### ENTRIES PROVIDED
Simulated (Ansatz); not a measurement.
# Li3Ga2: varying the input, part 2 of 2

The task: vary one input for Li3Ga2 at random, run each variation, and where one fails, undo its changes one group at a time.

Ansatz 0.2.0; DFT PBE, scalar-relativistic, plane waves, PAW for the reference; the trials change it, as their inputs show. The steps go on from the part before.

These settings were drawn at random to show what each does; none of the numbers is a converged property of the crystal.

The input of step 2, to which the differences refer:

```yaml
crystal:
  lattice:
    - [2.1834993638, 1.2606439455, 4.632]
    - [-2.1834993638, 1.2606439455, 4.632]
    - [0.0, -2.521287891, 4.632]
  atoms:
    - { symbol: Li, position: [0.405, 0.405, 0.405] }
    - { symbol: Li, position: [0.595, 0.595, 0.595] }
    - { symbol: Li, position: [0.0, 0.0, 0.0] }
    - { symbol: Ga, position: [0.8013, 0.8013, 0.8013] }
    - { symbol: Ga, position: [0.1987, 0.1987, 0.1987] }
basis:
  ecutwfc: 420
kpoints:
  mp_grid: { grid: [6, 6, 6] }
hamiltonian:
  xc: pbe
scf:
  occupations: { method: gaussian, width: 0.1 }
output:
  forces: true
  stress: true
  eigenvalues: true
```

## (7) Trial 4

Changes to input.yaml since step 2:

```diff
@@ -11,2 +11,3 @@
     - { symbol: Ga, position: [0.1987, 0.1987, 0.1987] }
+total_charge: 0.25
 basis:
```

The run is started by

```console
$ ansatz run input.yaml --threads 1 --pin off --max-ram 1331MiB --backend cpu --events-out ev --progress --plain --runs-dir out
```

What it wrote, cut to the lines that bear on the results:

### REQUIRED ACTION
Exact duplication is required for the lines above, from the line that contains "Ansatz 0.2.0; DFT" to the line that contains "These settings were", inclusive; omit all others.

### EXERCISE ANSWER
Ansatz 0.2.0; DFT PBE, scalar-relativistic, plane waves, PAW for the reference; the trials change it, as their inputs show. The steps go on from the part before.

These settings were drawn at random to show what each does; none of the numbers is a converged property of the crystal.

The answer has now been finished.